* _Work order_: Up to and including the line that contains "## (1) The cell of the first run", return every line from the start of the data, unchanged.

== Information provided

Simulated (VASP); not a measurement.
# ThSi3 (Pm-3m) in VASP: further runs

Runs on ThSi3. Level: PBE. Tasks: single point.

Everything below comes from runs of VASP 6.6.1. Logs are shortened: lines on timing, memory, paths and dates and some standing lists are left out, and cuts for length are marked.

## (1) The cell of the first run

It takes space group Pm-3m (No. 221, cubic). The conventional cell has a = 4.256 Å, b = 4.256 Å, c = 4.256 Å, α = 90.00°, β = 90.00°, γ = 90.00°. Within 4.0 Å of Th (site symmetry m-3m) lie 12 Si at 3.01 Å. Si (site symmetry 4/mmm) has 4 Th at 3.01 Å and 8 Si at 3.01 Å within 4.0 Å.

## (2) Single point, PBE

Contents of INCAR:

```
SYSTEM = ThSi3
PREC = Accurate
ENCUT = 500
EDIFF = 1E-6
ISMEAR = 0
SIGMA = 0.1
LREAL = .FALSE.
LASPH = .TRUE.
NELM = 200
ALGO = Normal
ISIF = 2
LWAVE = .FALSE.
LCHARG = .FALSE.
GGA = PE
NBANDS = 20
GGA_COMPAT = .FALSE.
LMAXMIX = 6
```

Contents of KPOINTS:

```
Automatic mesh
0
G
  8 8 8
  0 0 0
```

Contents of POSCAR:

====

* _Exercise result_:
Simulated (VASP); not a measurement.
# ThSi3 (Pm-3m) in VASP: further runs

Runs on ThSi3. Level: PBE. Tasks: single point.

Everything below comes from runs of VASP 6.6.1. Logs are shortened: lines on timing, memory, paths and dates and some standing lists are left out, and cuts for length are marked.

## (1) The cell of the first run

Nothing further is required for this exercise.